TASK ITEM | Nothing but the lines from the start of the entries through the line containing "6.75 | -0.04 |" should appear in the answer, each given exactly.

RECORDS PROVIDED |
#####

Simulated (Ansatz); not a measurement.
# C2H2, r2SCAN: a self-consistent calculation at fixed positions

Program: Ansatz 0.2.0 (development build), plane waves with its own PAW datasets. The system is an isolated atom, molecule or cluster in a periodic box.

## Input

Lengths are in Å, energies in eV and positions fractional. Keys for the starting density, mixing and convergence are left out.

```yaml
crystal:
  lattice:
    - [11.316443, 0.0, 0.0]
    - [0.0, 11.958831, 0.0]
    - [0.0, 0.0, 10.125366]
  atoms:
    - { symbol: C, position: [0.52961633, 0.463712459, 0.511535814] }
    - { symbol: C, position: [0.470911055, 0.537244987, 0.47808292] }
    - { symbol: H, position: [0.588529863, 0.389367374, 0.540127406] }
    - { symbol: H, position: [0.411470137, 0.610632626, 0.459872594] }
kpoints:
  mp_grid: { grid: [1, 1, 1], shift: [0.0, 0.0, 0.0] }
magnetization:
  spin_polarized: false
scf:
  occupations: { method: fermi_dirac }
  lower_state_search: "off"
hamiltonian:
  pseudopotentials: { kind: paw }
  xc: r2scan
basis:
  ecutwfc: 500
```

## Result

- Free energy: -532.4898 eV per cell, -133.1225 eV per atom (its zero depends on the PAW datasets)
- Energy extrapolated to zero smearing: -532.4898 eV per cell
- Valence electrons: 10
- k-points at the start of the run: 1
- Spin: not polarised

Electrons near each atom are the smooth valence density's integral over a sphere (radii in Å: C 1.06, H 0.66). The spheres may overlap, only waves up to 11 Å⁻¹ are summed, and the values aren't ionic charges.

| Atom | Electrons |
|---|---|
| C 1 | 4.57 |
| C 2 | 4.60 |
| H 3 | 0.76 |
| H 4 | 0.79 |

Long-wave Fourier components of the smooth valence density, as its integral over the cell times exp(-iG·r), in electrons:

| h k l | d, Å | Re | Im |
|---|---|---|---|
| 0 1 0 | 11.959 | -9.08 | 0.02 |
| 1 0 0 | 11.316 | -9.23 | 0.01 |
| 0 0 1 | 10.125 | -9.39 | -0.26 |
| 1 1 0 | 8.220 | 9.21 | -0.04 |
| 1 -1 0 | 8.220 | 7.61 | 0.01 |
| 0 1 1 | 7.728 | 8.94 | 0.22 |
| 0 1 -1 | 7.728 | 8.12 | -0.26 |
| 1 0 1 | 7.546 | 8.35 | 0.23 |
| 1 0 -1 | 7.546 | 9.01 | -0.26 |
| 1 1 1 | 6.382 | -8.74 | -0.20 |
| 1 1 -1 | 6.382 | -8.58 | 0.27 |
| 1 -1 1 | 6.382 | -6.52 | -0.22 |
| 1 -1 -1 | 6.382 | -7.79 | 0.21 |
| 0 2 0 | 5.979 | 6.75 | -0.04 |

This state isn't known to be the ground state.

#####

TASK RESPONSE |
Simulated (Ansatz); not a measurement.
# C2H2, r2SCAN: a self-consistent calculation at fixed positions

Program: Ansatz 0.2.0 (development build), plane waves with its own PAW datasets. The system is an isolated atom, molecule or cluster in a periodic box.

## Input

Lengths are in Å, energies in eV and positions fractional. Keys for the starting density, mixing and convergence are left out.

```yaml
crystal:
  lattice:
    - [11.316443, 0.0, 0.0]
    - [0.0, 11.958831, 0.0]
    - [0.0, 0.0, 10.125366]
  atoms:
    - { symbol: C, position: [0.52961633, 0.463712459, 0.511535814] }
    - { symbol: C, position: [0.470911055, 0.537244987, 0.47808292] }
    - { symbol: H, position: [0.588529863, 0.389367374, 0.540127406] }
    - { symbol: H, position: [0.411470137, 0.610632626, 0.459872594] }
kpoints:
  mp_grid: { grid: [1, 1, 1], shift: [0.0, 0.0, 0.0] }
magnetization:
  spin_polarized: false
scf:
  occupations: { method: fermi_dirac }
  lower_state_search: "off"
hamiltonian:
  pseudopotentials: { kind: paw }
  xc: r2scan
basis:
  ecutwfc: 500
```

## Result

- Free energy: -532.4898 eV per cell, -133.1225 eV per atom (its zero depends on the PAW datasets)
- Energy extrapolated to zero smearing: -532.4898 eV per cell
- Valence electrons: 10
- k-points at the start of the run: 1
- Spin: not polarised

Electrons near each atom are the smooth valence density's integral over a sphere (radii in Å: C 1.06, H 0.66). The spheres may overlap, only waves up to 11 Å⁻¹ are summed, and the values aren't ionic charges.

| Atom | Electrons |
|---|---|
| C 1 | 4.57 |
| C 2 | 4.60 |
| H 3 | 0.76 |
| H 4 | 0.79 |

Long-wave Fourier components of the smooth valence density, as its integral over the cell times exp(-iG·r), in electrons:

| h k l | d, Å | Re | Im |
|---|---|---|---|
| 0 1 0 | 11.959 | -9.08 | 0.02 |
| 1 0 0 | 11.316 | -9.23 | 0.01 |
| 0 0 1 | 10.125 | -9.39 | -0.26 |
| 1 1 0 | 8.220 | 9.21 | -0.04 |
| 1 -1 0 | 8.220 | 7.61 | 0.01 |
| 0 1 1 | 7.728 | 8.94 | 0.22 |
| 0 1 -1 | 7.728 | 8.12 | -0.26 |
| 1 0 1 | 7.546 | 8.35 | 0.23 |
| 1 0 -1 | 7.546 | 9.01 | -0.26 |
| 1 1 1 | 6.382 | -8.74 | -0.20 |
| 1 1 -1 | 6.382 | -8.58 | 0.27 |
| 1 -1 1 | 6.382 | -6.52 | -0.22 |
| 1 -1 -1 | 6.382 | -7.79 | 0.21 |
| 0 2 0 | 5.979 | 6.75 | -0.04 |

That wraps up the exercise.